Supplied data -
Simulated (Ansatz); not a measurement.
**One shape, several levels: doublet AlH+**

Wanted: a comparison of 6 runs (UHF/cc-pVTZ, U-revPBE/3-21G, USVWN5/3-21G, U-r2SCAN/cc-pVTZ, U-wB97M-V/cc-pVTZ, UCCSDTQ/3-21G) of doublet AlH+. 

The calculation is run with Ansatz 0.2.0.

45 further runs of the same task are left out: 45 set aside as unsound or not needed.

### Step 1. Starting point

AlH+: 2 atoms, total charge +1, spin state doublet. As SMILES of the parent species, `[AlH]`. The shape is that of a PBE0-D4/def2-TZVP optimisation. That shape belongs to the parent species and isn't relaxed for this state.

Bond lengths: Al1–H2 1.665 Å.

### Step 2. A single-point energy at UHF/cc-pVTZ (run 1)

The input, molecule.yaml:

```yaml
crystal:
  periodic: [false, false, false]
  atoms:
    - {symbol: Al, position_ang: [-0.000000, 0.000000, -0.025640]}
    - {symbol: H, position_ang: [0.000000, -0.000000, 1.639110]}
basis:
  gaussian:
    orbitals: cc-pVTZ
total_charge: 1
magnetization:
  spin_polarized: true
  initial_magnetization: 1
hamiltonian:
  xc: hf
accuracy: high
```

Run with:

Assigned task -
Return the full listing. Leave every word as it stands.

Exercise solution -
Simulated (Ansatz); not a measurement.
**One shape, several levels: doublet AlH+**

Wanted: a comparison of 6 runs (UHF/cc-pVTZ, U-revPBE/3-21G, USVWN5/3-21G, U-r2SCAN/cc-pVTZ, U-wB97M-V/cc-pVTZ, UCCSDTQ/3-21G) of doublet AlH+. 

The calculation is run with Ansatz 0.2.0.

45 further runs of the same task are left out: 45 set aside as unsound or not needed.

### Step 1. Starting point

AlH+: 2 atoms, total charge +1, spin state doublet. As SMILES of the parent species, `[AlH]`. The shape is that of a PBE0-D4/def2-TZVP optimisation. That shape belongs to the parent species and isn't relaxed for this state.

Bond lengths: Al1–H2 1.665 Å.

### Step 2. A single-point energy at UHF/cc-pVTZ (run 1)

The input, molecule.yaml:

```yaml
crystal:
  periodic: [false, false, false]
  atoms:
    - {symbol: Al, position_ang: [-0.000000, 0.000000, -0.025640]}
    - {symbol: H, position_ang: [0.000000, -0.000000, 1.639110]}
basis:
  gaussian:
    orbitals: cc-pVTZ
total_charge: 1
magnetization:
  spin_polarized: true
  initial_magnetization: 1
hamiltonian:
  xc: hf
accuracy: high
```

Run with:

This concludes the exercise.